#####

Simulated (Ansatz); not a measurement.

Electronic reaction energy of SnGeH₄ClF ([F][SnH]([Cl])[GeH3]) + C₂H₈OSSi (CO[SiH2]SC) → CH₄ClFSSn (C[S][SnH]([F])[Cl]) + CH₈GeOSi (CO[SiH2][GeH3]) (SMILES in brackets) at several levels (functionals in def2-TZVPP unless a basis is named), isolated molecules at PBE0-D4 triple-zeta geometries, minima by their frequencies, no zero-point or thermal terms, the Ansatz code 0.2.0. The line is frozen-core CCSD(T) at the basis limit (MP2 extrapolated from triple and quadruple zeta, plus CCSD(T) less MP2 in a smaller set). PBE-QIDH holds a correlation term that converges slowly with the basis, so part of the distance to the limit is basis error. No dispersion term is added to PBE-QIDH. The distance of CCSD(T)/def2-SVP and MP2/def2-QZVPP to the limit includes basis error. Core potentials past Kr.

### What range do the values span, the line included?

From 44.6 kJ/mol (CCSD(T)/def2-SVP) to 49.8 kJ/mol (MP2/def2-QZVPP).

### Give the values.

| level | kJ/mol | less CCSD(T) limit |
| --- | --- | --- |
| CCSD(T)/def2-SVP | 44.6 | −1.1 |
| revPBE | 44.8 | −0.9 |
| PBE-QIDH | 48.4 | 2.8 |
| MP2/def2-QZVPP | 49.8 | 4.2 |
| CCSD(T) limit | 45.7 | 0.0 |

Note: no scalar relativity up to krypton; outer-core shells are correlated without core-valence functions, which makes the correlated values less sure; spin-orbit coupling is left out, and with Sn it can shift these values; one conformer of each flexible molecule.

#####

Start with the line above that contains "### Give the values." and stop after the line that contains "45.7 | 0.0 |". Output those lines exactly, and only those.

- **Written solution**
### Give the values.

| level | kJ/mol | less CCSD(T) limit |
| --- | --- | --- |
| CCSD(T)/def2-SVP | 44.6 | −1.1 |
| revPBE | 44.8 | −0.9 |
| PBE-QIDH | 48.4 | 2.8 |
| MP2/def2-QZVPP | 49.8 | 4.2 |
| CCSD(T) limit | 45.7 | 0.0 |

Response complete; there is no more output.